^^^^^^^^^^^^^^^^
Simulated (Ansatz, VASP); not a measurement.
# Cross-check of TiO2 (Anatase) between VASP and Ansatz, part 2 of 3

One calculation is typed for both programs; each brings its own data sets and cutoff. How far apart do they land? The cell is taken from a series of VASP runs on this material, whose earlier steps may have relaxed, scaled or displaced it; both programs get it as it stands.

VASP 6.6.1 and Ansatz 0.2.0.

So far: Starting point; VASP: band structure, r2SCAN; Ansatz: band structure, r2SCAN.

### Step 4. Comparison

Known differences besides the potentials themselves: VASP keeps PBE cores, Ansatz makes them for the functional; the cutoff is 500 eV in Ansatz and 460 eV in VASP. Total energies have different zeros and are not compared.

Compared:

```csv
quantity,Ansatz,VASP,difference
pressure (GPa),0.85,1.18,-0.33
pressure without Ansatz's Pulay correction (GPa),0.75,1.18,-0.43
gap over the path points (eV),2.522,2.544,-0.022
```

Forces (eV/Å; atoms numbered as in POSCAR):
^^^^^^^^^^^^^^^^

• **Task item**
From the first line to the last, output the records word for word.

• **Problem solution**
Simulated (Ansatz, VASP); not a measurement.
# Cross-check of TiO2 (Anatase) between VASP and Ansatz, part 2 of 3

One calculation is typed for both programs; each brings its own data sets and cutoff. How far apart do they land? The cell is taken from a series of VASP runs on this material, whose earlier steps may have relaxed, scaled or displaced it; both programs get it as it stands.

VASP 6.6.1 and Ansatz 0.2.0.

So far: Starting point; VASP: band structure, r2SCAN; Ansatz: band structure, r2SCAN.

### Step 4. Comparison

Known differences besides the potentials themselves: VASP keeps PBE cores, Ansatz makes them for the functional; the cutoff is 500 eV in Ansatz and 460 eV in VASP. Total energies have different zeros and are not compared.

Compared:

```csv
quantity,Ansatz,VASP,difference
pressure (GPa),0.85,1.18,-0.33
pressure without Ansatz's Pulay correction (GPa),0.75,1.18,-0.43
gap over the path points (eV),2.522,2.544,-0.022
```

Forces (eV/Å; atoms numbered as in POSCAR):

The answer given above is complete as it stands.